===== INFORMATION

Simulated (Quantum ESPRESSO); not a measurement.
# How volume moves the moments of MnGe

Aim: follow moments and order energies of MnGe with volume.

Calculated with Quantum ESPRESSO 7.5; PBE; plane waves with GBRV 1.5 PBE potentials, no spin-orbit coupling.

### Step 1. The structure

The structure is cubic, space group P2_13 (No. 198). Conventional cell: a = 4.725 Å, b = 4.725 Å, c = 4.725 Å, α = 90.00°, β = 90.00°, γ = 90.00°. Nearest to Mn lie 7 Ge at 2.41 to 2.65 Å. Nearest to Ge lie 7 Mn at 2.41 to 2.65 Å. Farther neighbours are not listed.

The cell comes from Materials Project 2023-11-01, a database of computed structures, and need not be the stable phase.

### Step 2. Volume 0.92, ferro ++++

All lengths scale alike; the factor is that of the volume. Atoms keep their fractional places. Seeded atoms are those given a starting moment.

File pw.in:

==========

#### [WORK ORDER]
Search the listing above for the lines with "The structure is" and "All lengths scale", then output those lines and all lines between them exactly.

#### [YOUR SOLUTION]
The structure is cubic, space group P2_13 (No. 198). Conventional cell: a = 4.725 Å, b = 4.725 Å, c = 4.725 Å, α = 90.00°, β = 90.00°, γ = 90.00°. Nearest to Mn lie 7 Ge at 2.41 to 2.65 Å. Nearest to Ge lie 7 Mn at 2.41 to 2.65 Å. Farther neighbours are not listed.

The cell comes from Materials Project 2023-11-01, a database of computed structures, and need not be the stable phase.

### Step 2. Volume 0.92, ferro ++++

All lengths scale alike; the factor is that of the volume. Atoms keep their fractional places. Seeded atoms are those given a starting moment.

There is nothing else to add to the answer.